Action item
Below are some records; print every one of them exactly.

Excerpted data
━━━━━━━━

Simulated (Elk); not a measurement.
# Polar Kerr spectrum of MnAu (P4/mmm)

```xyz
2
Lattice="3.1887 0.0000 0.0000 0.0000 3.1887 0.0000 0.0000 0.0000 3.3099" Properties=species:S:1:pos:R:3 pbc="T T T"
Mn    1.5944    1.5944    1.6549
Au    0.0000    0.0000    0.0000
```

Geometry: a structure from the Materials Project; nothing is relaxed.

━━━━━━━━

Your solution
Simulated (Elk); not a measurement.
# Polar Kerr spectrum of MnAu (P4/mmm)

```xyz
2
Lattice="3.1887 0.0000 0.0000 0.0000 3.1887 0.0000 0.0000 0.0000 3.3099" Properties=species:S:1:pos:R:3 pbc="T T T"
Mn    1.5944    1.5944    1.6549
Au    0.0000    0.0000    0.0000
```

Geometry: a structure from the Materials Project; nothing is relaxed.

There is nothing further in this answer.